In the data below, find the line containing "PBE: the HOMO", then set down that line and every later line up to and including the line containing "Do the functionals agree on the effect?", exactly.

________________________________________
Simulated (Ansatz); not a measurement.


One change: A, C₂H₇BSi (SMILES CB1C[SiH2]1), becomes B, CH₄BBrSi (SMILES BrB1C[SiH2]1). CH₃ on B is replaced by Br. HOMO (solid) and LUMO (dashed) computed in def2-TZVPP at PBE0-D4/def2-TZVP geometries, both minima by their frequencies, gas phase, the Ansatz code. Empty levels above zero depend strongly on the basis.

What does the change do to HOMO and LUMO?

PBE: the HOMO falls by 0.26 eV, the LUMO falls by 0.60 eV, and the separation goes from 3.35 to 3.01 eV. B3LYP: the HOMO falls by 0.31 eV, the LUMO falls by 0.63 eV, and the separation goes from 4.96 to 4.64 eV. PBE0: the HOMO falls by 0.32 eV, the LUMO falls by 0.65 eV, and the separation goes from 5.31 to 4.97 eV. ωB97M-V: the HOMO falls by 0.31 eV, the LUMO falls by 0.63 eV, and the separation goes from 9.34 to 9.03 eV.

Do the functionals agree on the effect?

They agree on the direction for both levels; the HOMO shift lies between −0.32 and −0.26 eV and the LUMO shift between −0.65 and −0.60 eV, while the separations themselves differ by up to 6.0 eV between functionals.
________________________________________

#### [EXERCISE RESULT]
PBE: the HOMO falls by 0.26 eV, the LUMO falls by 0.60 eV, and the separation goes from 3.35 to 3.01 eV. B3LYP: the HOMO falls by 0.31 eV, the LUMO falls by 0.63 eV, and the separation goes from 4.96 to 4.64 eV. PBE0: the HOMO falls by 0.32 eV, the LUMO falls by 0.65 eV, and the separation goes from 5.31 to 4.97 eV. ωB97M-V: the HOMO falls by 0.31 eV, the LUMO falls by 0.63 eV, and the separation goes from 9.34 to 9.03 eV.

Do the functionals agree on the effect?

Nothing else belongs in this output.